═════ Supplied entries ═════
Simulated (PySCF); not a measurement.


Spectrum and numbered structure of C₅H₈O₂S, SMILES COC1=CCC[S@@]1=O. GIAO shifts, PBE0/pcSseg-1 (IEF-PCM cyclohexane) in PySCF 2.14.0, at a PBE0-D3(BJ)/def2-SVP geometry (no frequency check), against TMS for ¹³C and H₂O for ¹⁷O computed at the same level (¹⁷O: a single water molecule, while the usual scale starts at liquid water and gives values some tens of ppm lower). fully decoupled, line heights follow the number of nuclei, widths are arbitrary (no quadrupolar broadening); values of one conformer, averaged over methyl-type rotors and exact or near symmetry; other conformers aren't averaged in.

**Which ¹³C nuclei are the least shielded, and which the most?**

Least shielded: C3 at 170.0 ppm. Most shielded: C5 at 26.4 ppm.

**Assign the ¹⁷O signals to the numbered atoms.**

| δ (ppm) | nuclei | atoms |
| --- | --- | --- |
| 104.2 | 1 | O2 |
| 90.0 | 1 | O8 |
═════

Exercise:
Each line from the top of the entries above through the line containing "104.2 | 1 | O2 |" must be transcribed exactly, and no other line may appear.

Written reply:
Simulated (PySCF); not a measurement.


Spectrum and numbered structure of C₅H₈O₂S, SMILES COC1=CCC[S@@]1=O. GIAO shifts, PBE0/pcSseg-1 (IEF-PCM cyclohexane) in PySCF 2.14.0, at a PBE0-D3(BJ)/def2-SVP geometry (no frequency check), against TMS for ¹³C and H₂O for ¹⁷O computed at the same level (¹⁷O: a single water molecule, while the usual scale starts at liquid water and gives values some tens of ppm lower). fully decoupled, line heights follow the number of nuclei, widths are arbitrary (no quadrupolar broadening); values of one conformer, averaged over methyl-type rotors and exact or near symmetry; other conformers aren't averaged in.

**Which ¹³C nuclei are the least shielded, and which the most?**

Least shielded: C3 at 170.0 ppm. Most shielded: C5 at 26.4 ppm.

**Assign the ¹⁷O signals to the numbered atoms.**

| δ (ppm) | nuclei | atoms |
| --- | --- | --- |
| 104.2 | 1 | O2 |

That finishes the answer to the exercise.